────────────────────

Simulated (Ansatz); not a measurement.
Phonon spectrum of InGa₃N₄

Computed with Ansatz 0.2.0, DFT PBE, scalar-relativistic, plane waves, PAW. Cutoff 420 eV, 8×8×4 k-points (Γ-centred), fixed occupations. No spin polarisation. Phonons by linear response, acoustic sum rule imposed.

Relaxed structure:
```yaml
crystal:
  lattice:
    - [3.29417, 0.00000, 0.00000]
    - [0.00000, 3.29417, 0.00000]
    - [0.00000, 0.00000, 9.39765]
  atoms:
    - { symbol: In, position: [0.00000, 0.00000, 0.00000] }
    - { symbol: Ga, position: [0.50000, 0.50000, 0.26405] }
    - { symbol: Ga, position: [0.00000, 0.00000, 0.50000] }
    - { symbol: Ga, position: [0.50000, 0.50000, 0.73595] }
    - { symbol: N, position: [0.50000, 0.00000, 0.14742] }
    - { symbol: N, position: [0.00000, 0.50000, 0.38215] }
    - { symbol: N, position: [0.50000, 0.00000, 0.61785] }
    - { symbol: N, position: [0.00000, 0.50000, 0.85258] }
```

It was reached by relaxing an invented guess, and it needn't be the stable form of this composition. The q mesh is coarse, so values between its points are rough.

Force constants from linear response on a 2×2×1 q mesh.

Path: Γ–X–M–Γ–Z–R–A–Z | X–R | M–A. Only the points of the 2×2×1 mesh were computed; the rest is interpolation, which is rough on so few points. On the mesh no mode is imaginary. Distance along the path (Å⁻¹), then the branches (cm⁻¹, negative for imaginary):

────────────────────

Task item
Each line of the listing must be transcribed precisely as it appears.

Response box
Simulated (Ansatz); not a measurement.
Phonon spectrum of InGa₃N₄

Computed with Ansatz 0.2.0, DFT PBE, scalar-relativistic, plane waves, PAW. Cutoff 420 eV, 8×8×4 k-points (Γ-centred), fixed occupations. No spin polarisation. Phonons by linear response, acoustic sum rule imposed.

Relaxed structure:
```yaml
crystal:
  lattice:
    - [3.29417, 0.00000, 0.00000]
    - [0.00000, 3.29417, 0.00000]
    - [0.00000, 0.00000, 9.39765]
  atoms:
    - { symbol: In, position: [0.00000, 0.00000, 0.00000] }
    - { symbol: Ga, position: [0.50000, 0.50000, 0.26405] }
    - { symbol: Ga, position: [0.00000, 0.00000, 0.50000] }
    - { symbol: Ga, position: [0.50000, 0.50000, 0.73595] }
    - { symbol: N, position: [0.50000, 0.00000, 0.14742] }
    - { symbol: N, position: [0.00000, 0.50000, 0.38215] }
    - { symbol: N, position: [0.50000, 0.00000, 0.61785] }
    - { symbol: N, position: [0.00000, 0.50000, 0.85258] }
```

It was reached by relaxing an invented guess, and it needn't be the stable form of this composition. The q mesh is coarse, so values between its points are rough.

Force constants from linear response on a 2×2×1 q mesh.

Path: Γ–X–M–Γ–Z–R–A–Z | X–R | M–A. Only the points of the 2×2×1 mesh were computed; the rest is interpolation, which is rough on so few points. On the mesh no mode is imaginary. Distance along the path (Å⁻¹), then the branches (cm⁻¹, negative for imaginary):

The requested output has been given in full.